Listed records:
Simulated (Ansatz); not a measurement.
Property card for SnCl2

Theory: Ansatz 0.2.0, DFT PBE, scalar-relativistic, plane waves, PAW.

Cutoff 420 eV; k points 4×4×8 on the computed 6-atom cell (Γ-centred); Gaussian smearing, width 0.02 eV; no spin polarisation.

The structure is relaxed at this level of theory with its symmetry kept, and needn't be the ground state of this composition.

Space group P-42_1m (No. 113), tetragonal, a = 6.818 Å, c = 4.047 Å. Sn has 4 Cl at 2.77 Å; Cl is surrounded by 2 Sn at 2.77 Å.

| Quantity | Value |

Work order:
Would you reproduce the full listing shown above, word for word?

Answer box:
Simulated (Ansatz); not a measurement.
Property card for SnCl2

Theory: Ansatz 0.2.0, DFT PBE, scalar-relativistic, plane waves, PAW.

Cutoff 420 eV; k points 4×4×8 on the computed 6-atom cell (Γ-centred); Gaussian smearing, width 0.02 eV; no spin polarisation.

The structure is relaxed at this level of theory with its symmetry kept, and needn't be the ground state of this composition.

Space group P-42_1m (No. 113), tetragonal, a = 6.818 Å, c = 4.047 Å. Sn has 4 Cl at 2.77 Å; Cl is surrounded by 2 Sn at 2.77 Å.

| Quantity | Value |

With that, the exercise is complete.